Start of Input data

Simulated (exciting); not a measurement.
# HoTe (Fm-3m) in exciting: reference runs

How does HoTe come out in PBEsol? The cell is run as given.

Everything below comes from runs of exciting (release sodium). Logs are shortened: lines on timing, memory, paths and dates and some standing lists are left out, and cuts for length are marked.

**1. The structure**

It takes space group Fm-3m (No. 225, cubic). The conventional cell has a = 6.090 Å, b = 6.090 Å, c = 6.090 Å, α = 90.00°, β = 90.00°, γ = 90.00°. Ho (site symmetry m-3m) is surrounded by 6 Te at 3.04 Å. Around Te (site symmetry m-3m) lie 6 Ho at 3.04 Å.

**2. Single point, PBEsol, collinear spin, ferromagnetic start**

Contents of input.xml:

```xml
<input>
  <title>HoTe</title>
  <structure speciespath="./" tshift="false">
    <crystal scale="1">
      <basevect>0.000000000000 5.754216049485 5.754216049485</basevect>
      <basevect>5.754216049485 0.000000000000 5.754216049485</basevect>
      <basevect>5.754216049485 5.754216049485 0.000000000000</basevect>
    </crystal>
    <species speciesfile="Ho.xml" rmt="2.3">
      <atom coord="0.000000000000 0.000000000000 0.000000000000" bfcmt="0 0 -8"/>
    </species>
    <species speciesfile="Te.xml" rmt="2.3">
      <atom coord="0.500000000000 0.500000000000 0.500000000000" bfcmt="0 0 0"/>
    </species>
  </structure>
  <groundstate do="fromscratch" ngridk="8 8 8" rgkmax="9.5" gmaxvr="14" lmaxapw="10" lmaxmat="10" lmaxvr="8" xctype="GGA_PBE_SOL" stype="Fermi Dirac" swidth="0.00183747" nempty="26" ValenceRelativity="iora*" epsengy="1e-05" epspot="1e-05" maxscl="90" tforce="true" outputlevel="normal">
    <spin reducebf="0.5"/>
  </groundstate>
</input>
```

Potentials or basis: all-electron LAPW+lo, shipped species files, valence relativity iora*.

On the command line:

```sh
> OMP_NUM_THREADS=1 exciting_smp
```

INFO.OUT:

End of Input data

- [Work task] What is needed is every line from the beginning of the data up to and including the line with "How does HoTe", given again word for word.

- [Exercise response]
Simulated (exciting); not a measurement.
# HoTe (Fm-3m) in exciting: reference runs

How does HoTe come out in PBEsol? The cell is run as given.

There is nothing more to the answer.